=== Begin Enclosure ===

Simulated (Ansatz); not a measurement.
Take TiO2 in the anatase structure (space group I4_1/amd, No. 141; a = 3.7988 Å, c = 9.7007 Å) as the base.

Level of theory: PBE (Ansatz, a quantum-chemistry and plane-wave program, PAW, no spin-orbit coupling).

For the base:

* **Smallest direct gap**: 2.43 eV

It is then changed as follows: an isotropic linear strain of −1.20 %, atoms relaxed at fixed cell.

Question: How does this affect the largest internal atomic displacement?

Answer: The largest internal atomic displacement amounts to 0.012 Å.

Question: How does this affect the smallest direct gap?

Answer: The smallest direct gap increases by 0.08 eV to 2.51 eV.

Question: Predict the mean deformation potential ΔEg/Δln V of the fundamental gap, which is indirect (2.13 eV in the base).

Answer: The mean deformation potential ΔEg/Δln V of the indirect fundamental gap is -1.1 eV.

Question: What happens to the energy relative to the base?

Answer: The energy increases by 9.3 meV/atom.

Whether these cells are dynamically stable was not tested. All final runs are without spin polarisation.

=== End Enclosure ===

Please give again only the lines from the start of the material through the line holding "gap**: 2.43 eV", exactly as they are written.

Expected answer:
Simulated (Ansatz); not a measurement.
Take TiO2 in the anatase structure (space group I4_1/amd, No. 141; a = 3.7988 Å, c = 9.7007 Å) as the base.

Level of theory: PBE (Ansatz, a quantum-chemistry and plane-wave program, PAW, no spin-orbit coupling).

For the base:

* **Smallest direct gap**: 2.43 eV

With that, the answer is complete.